BEGIN Exercise data
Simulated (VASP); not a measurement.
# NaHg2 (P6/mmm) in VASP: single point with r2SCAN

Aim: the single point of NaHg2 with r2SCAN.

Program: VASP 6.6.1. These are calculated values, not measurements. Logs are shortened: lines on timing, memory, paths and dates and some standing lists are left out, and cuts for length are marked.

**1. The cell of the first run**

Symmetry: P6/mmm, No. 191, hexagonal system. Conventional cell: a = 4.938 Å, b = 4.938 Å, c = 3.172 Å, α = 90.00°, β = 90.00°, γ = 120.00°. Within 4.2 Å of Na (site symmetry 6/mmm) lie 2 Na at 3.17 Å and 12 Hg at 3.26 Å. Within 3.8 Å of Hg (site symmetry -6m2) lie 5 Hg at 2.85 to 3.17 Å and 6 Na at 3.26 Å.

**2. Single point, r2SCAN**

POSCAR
END Exercise data

**Exercise:**
Copy all of the data exactly.

**Reply:**
Simulated (VASP); not a measurement.
# NaHg2 (P6/mmm) in VASP: single point with r2SCAN

Aim: the single point of NaHg2 with r2SCAN.

Program: VASP 6.6.1. These are calculated values, not measurements. Logs are shortened: lines on timing, memory, paths and dates and some standing lists are left out, and cuts for length are marked.

**1. The cell of the first run**

Symmetry: P6/mmm, No. 191, hexagonal system. Conventional cell: a = 4.938 Å, b = 4.938 Å, c = 3.172 Å, α = 90.00°, β = 90.00°, γ = 120.00°. Within 4.2 Å of Na (site symmetry 6/mmm) lie 2 Na at 3.17 Å and 12 Hg at 3.26 Å. Within 3.8 Å of Hg (site symmetry -6m2) lie 5 Hg at 2.85 to 3.17 Å and 6 Na at 3.26 Å.

**2. Single point, r2SCAN**

POSCAR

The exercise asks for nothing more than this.